☆ ☆ ☆ ☆ ☆

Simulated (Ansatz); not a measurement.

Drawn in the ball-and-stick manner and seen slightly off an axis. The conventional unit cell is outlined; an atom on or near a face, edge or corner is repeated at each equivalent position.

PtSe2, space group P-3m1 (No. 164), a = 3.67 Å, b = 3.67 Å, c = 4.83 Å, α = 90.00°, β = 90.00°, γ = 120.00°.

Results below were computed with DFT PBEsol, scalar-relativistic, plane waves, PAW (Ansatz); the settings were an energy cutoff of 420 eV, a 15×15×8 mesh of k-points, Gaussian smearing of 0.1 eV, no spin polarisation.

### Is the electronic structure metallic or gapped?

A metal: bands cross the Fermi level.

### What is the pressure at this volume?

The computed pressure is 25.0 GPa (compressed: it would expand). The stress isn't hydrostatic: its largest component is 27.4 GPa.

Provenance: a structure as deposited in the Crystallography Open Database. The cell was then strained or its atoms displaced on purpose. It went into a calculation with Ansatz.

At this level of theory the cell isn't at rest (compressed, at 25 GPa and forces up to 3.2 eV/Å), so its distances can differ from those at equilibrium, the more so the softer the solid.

☆ ☆ ☆ ☆ ☆

With the first line of the material as the start and the line containing "Drawn in the" as the end, repeat that span exactly and add nothing.

### WRITTEN REPLY
Simulated (Ansatz); not a measurement.

Drawn in the ball-and-stick manner and seen slightly off an axis. The conventional unit cell is outlined; an atom on or near a face, edge or corner is repeated at each equivalent position.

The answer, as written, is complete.